> Work task
Print all the records exactly as they stand.

** Data under study follows **
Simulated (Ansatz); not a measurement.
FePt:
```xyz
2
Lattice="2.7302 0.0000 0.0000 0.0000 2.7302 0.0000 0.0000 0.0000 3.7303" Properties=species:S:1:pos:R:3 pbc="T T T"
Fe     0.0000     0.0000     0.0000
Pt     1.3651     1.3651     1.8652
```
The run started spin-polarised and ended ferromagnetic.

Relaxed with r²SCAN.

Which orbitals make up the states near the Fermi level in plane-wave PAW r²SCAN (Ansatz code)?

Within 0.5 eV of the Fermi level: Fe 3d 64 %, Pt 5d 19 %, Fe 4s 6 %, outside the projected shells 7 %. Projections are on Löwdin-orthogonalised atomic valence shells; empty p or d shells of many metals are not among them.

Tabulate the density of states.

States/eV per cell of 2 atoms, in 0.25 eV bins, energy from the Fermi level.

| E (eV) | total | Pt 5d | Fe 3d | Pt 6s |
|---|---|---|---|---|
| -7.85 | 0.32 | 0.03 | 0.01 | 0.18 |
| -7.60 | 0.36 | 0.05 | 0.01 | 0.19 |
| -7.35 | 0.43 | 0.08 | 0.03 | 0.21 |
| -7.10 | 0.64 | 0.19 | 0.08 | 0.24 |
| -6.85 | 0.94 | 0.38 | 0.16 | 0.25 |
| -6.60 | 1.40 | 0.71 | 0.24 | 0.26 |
** End of Data under study **

> Written response
Simulated (Ansatz); not a measurement.
FePt:
```xyz
2
Lattice="2.7302 0.0000 0.0000 0.0000 2.7302 0.0000 0.0000 0.0000 3.7303" Properties=species:S:1:pos:R:3 pbc="T T T"
Fe     0.0000     0.0000     0.0000
Pt     1.3651     1.3651     1.8652
```
The run started spin-polarised and ended ferromagnetic.

Relaxed with r²SCAN.

Which orbitals make up the states near the Fermi level in plane-wave PAW r²SCAN (Ansatz code)?

Within 0.5 eV of the Fermi level: Fe 3d 64 %, Pt 5d 19 %, Fe 4s 6 %, outside the projected shells 7 %. Projections are on Löwdin-orthogonalised atomic valence shells; empty p or d shells of many metals are not among them.

Tabulate the density of states.

States/eV per cell of 2 atoms, in 0.25 eV bins, energy from the Fermi level.

| E (eV) | total | Pt 5d | Fe 3d | Pt 6s |
|---|---|---|---|---|
| -7.85 | 0.32 | 0.03 | 0.01 | 0.18 |
| -7.60 | 0.36 | 0.05 | 0.01 | 0.19 |
| -7.35 | 0.43 | 0.08 | 0.03 | 0.21 |
| -7.10 | 0.64 | 0.19 | 0.08 | 0.24 |
| -6.85 | 0.94 | 0.38 | 0.16 | 0.25 |
| -6.60 | 1.40 | 0.71 | 0.24 | 0.26 |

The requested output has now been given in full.